#### [Dataset entries]
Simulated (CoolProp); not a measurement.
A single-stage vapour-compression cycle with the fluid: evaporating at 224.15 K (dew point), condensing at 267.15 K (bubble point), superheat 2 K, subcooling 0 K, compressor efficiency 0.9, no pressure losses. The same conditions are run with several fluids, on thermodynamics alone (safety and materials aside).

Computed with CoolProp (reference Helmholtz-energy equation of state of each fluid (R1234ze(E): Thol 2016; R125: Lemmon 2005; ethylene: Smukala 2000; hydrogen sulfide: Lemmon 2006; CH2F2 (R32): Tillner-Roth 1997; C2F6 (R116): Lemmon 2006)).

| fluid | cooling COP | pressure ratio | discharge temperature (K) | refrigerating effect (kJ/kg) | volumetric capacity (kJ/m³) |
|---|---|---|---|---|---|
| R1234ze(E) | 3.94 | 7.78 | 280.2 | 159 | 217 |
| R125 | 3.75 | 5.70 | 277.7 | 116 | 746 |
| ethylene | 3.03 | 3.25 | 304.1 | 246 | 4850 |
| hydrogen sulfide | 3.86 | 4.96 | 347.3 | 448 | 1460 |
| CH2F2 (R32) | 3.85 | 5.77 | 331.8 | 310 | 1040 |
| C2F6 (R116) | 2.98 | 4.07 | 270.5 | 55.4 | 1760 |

#### [Assignment]
Copy out the lines above exactly, beginning at the one that contains "116 | 746 |" and ending at the one that contains "310 | 1040 |".

#### [Task result]
| R125 | 3.75 | 5.70 | 277.7 | 116 | 746 |
| ethylene | 3.03 | 3.25 | 304.1 | 246 | 4850 |
| hydrogen sulfide | 3.86 | 4.96 | 347.3 | 448 | 1460 |
| CH2F2 (R32) | 3.85 | 5.77 | 331.8 | 310 | 1040 |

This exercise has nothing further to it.